########

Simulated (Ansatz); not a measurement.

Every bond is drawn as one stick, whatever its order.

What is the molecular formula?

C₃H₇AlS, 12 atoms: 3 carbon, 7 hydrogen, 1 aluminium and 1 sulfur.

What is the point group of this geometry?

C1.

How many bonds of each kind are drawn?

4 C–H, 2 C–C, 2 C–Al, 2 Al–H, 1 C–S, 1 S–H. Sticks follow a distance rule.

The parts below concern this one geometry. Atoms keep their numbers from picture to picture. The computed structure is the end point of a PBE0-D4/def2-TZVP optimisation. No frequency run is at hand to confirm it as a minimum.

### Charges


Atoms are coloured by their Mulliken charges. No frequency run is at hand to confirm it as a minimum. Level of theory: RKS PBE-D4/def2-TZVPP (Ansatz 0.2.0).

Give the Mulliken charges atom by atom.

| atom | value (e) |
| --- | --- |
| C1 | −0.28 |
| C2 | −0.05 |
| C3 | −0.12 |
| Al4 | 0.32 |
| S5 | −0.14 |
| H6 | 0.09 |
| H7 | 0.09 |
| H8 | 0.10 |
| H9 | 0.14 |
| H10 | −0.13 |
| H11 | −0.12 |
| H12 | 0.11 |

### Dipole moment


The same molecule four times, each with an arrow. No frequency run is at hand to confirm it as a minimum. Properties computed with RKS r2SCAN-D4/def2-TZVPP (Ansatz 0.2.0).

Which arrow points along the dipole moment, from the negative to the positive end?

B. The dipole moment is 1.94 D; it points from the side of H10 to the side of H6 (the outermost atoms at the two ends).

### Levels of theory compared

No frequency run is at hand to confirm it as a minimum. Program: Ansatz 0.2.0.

########

Work task —
From the first line to the last, write out the listing exactly.

Worked solution —
Simulated (Ansatz); not a measurement.

Every bond is drawn as one stick, whatever its order.

What is the molecular formula?

C₃H₇AlS, 12 atoms: 3 carbon, 7 hydrogen, 1 aluminium and 1 sulfur.

What is the point group of this geometry?

C1.

How many bonds of each kind are drawn?

4 C–H, 2 C–C, 2 C–Al, 2 Al–H, 1 C–S, 1 S–H. Sticks follow a distance rule.

The parts below concern this one geometry. Atoms keep their numbers from picture to picture. The computed structure is the end point of a PBE0-D4/def2-TZVP optimisation. No frequency run is at hand to confirm it as a minimum.

### Charges


Atoms are coloured by their Mulliken charges. No frequency run is at hand to confirm it as a minimum. Level of theory: RKS PBE-D4/def2-TZVPP (Ansatz 0.2.0).

Give the Mulliken charges atom by atom.

| atom | value (e) |
| --- | --- |
| C1 | −0.28 |
| C2 | −0.05 |
| C3 | −0.12 |
| Al4 | 0.32 |
| S5 | −0.14 |
| H6 | 0.09 |
| H7 | 0.09 |
| H8 | 0.10 |
| H9 | 0.14 |
| H10 | −0.13 |
| H11 | −0.12 |
| H12 | 0.11 |

### Dipole moment


The same molecule four times, each with an arrow. No frequency run is at hand to confirm it as a minimum. Properties computed with RKS r2SCAN-D4/def2-TZVPP (Ansatz 0.2.0).

Which arrow points along the dipole moment, from the negative to the positive end?

B. The dipole moment is 1.94 D; it points from the side of H10 to the side of H6 (the outermost atoms at the two ends).

### Levels of theory compared

No frequency run is at hand to confirm it as a minimum. Program: Ansatz 0.2.0.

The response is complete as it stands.